→ **Data section**:
'''
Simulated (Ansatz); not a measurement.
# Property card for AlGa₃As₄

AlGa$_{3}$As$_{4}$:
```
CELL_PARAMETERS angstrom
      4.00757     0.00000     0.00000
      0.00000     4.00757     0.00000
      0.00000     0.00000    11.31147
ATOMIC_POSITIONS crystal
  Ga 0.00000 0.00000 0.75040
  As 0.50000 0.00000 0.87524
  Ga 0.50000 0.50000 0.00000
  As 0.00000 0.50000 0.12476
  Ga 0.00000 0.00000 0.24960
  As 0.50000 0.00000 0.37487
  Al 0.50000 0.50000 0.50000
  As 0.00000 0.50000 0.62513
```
'''

→ **Assigned task**:
A complete, exact repeat of the records is the required answer.

→ **Worked solution**:
Simulated (Ansatz); not a measurement.
# Property card for AlGa₃As₄

AlGa$_{3}$As$_{4}$:
```
CELL_PARAMETERS angstrom
      4.00757     0.00000     0.00000
      0.00000     4.00757     0.00000
      0.00000     0.00000    11.31147
ATOMIC_POSITIONS crystal
  Ga 0.00000 0.00000 0.75040
  As 0.50000 0.00000 0.87524
  Ga 0.50000 0.50000 0.00000
  As 0.00000 0.50000 0.12476
  Ga 0.00000 0.00000 0.24960
  As 0.50000 0.00000 0.37487
  Al 0.50000 0.50000 0.50000
  As 0.00000 0.50000 0.62513
```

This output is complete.